### ACTION ITEM
Verbatim, and with nothing else, reproduce the data below from its first line through the line containing "Question: What happens along the run?".

===== DATA

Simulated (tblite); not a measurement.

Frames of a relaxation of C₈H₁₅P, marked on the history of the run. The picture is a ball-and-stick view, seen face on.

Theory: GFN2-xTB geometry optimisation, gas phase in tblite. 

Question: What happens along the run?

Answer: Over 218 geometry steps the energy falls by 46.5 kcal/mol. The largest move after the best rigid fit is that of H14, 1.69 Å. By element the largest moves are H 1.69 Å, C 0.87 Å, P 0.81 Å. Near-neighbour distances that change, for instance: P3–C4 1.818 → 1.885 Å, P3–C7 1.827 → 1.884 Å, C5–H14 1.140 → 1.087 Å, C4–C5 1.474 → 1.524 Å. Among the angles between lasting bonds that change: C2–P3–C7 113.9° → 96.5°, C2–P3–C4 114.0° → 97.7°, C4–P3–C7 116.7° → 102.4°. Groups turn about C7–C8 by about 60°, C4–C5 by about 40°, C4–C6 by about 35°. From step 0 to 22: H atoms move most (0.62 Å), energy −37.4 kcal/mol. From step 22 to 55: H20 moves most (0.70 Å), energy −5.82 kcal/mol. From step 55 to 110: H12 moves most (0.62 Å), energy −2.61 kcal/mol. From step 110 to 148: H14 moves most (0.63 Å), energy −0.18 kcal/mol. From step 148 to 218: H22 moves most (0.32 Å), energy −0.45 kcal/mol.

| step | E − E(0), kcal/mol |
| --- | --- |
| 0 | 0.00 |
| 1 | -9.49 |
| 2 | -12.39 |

==========

### EXERCISE OUTPUT
Simulated (tblite); not a measurement.

Frames of a relaxation of C₈H₁₅P, marked on the history of the run. The picture is a ball-and-stick view, seen face on.

Theory: GFN2-xTB geometry optimisation, gas phase in tblite. 

Question: What happens along the run?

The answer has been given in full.